=-=-=
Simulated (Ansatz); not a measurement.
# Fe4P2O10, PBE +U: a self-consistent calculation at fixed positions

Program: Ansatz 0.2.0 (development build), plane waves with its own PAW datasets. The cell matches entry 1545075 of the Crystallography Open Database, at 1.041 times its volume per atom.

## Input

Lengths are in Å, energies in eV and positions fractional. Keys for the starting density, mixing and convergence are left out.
=-=-=

● **ACTIVITY**
Above are the entries; give them back verbatim.

● **EXERCISE SOLUTION**
Simulated (Ansatz); not a measurement.
# Fe4P2O10, PBE +U: a self-consistent calculation at fixed positions

Program: Ansatz 0.2.0 (development build), plane waves with its own PAW datasets. The cell matches entry 1545075 of the Crystallography Open Database, at 1.041 times its volume per atom.

## Input

Lengths are in Å, energies in eV and positions fractional. Keys for the starting density, mixing and convergence are left out.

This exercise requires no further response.